- _WORK TASK_: Transcribe exactly the first line of the listing below and each line that follows it, ending with the line that contains "- Free energy: -41798.8165", and omit the remainder.

***** DATA FOR REVIEW *****

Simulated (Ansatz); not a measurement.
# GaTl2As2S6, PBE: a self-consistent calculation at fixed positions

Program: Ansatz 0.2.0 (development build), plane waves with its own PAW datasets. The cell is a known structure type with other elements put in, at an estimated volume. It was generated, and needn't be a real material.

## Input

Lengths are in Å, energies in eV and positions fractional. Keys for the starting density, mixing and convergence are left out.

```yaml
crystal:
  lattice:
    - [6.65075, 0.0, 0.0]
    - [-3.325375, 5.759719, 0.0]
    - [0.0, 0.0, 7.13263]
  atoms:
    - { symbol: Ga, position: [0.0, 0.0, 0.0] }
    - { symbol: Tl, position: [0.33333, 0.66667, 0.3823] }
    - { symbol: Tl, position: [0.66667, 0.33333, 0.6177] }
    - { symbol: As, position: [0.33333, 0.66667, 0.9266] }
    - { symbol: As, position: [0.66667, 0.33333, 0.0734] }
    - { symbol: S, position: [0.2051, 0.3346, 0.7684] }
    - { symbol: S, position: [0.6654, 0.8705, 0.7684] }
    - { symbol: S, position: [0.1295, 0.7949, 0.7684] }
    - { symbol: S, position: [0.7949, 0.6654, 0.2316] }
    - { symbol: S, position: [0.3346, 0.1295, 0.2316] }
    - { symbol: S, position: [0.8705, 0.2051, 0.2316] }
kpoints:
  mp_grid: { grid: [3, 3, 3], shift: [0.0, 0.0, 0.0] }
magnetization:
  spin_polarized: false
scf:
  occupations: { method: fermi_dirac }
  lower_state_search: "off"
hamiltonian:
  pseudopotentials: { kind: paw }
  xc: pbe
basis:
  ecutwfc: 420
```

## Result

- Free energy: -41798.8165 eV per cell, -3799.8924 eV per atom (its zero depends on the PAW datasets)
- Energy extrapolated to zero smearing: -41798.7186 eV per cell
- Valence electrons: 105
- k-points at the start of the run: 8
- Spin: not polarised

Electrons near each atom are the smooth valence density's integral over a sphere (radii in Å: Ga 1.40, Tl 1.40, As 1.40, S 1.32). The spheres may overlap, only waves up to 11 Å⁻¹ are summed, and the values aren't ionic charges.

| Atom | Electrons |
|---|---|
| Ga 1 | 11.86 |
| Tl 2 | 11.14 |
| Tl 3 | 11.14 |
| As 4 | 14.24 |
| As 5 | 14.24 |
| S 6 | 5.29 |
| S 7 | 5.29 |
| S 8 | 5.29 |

*****

- _RESULT_:
Simulated (Ansatz); not a measurement.
# GaTl2As2S6, PBE: a self-consistent calculation at fixed positions

Program: Ansatz 0.2.0 (development build), plane waves with its own PAW datasets. The cell is a known structure type with other elements put in, at an estimated volume. It was generated, and needn't be a real material.

## Input

Lengths are in Å, energies in eV and positions fractional. Keys for the starting density, mixing and convergence are left out.

```yaml
crystal:
  lattice:
    - [6.65075, 0.0, 0.0]
    - [-3.325375, 5.759719, 0.0]
    - [0.0, 0.0, 7.13263]
  atoms:
    - { symbol: Ga, position: [0.0, 0.0, 0.0] }
    - { symbol: Tl, position: [0.33333, 0.66667, 0.3823] }
    - { symbol: Tl, position: [0.66667, 0.33333, 0.6177] }
    - { symbol: As, position: [0.33333, 0.66667, 0.9266] }
    - { symbol: As, position: [0.66667, 0.33333, 0.0734] }
    - { symbol: S, position: [0.2051, 0.3346, 0.7684] }
    - { symbol: S, position: [0.6654, 0.8705, 0.7684] }
    - { symbol: S, position: [0.1295, 0.7949, 0.7684] }
    - { symbol: S, position: [0.7949, 0.6654, 0.2316] }
    - { symbol: S, position: [0.3346, 0.1295, 0.2316] }
    - { symbol: S, position: [0.8705, 0.2051, 0.2316] }
kpoints:
  mp_grid: { grid: [3, 3, 3], shift: [0.0, 0.0, 0.0] }
magnetization:
  spin_polarized: false
scf:
  occupations: { method: fermi_dirac }
  lower_state_search: "off"
hamiltonian:
  pseudopotentials: { kind: paw }
  xc: pbe
basis:
  ecutwfc: 420
```

## Result

- Free energy: -41798.8165 eV per cell, -3799.8924 eV per atom (its zero depends on the PAW datasets)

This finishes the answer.